Assigned task: In the records below, find the line with "In plane-wave PAW" and the line with "The bulk modulus"; return exactly those lines and every line between them.

==============================

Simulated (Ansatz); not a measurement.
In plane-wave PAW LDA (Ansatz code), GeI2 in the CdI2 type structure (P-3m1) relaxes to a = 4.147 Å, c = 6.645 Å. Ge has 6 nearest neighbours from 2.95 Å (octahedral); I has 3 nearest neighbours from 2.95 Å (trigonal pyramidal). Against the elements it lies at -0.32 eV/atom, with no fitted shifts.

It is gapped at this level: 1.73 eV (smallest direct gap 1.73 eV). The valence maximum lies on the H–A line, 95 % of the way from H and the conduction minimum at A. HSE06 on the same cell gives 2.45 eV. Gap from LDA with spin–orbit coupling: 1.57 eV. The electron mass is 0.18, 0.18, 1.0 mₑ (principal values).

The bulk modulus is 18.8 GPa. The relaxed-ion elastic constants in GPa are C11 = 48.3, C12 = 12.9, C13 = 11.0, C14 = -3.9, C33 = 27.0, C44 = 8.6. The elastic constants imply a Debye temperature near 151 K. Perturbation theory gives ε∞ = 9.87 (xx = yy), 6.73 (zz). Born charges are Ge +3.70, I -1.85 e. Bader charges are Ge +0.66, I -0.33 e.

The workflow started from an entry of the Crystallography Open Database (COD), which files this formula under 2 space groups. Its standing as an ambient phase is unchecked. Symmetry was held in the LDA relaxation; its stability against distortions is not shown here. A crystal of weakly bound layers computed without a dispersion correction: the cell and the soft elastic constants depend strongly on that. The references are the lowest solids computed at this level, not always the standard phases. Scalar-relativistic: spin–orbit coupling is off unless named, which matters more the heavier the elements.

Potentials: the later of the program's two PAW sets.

==============================

Written answer:
In plane-wave PAW LDA (Ansatz code), GeI2 in the CdI2 type structure (P-3m1) relaxes to a = 4.147 Å, c = 6.645 Å. Ge has 6 nearest neighbours from 2.95 Å (octahedral); I has 3 nearest neighbours from 2.95 Å (trigonal pyramidal). Against the elements it lies at -0.32 eV/atom, with no fitted shifts.

It is gapped at this level: 1.73 eV (smallest direct gap 1.73 eV). The valence maximum lies on the H–A line, 95 % of the way from H and the conduction minimum at A. HSE06 on the same cell gives 2.45 eV. Gap from LDA with spin–orbit coupling: 1.57 eV. The electron mass is 0.18, 0.18, 1.0 mₑ (principal values).

The bulk modulus is 18.8 GPa. The relaxed-ion elastic constants in GPa are C11 = 48.3, C12 = 12.9, C13 = 11.0, C14 = -3.9, C33 = 27.0, C44 = 8.6. The elastic constants imply a Debye temperature near 151 K. Perturbation theory gives ε∞ = 9.87 (xx = yy), 6.73 (zz). Born charges are Ge +3.70, I -1.85 e. Bader charges are Ge +0.66, I -0.33 e.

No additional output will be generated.